Supplied information –
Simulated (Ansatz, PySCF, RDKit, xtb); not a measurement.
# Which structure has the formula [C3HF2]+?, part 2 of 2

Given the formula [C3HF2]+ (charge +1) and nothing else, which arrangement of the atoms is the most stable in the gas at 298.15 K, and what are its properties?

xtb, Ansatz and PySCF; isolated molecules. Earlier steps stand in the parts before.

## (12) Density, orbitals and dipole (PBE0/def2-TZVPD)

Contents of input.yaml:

Task item – Copy out every record again, letter for letter.

Your solution –
Simulated (Ansatz, PySCF, RDKit, xtb); not a measurement.
# Which structure has the formula [C3HF2]+?, part 2 of 2

Given the formula [C3HF2]+ (charge +1) and nothing else, which arrangement of the atoms is the most stable in the gas at 298.15 K, and what are its properties?

xtb, Ansatz and PySCF; isolated molecules. Earlier steps stand in the parts before.

## (12) Density, orbitals and dipole (PBE0/def2-TZVPD)

Contents of input.yaml:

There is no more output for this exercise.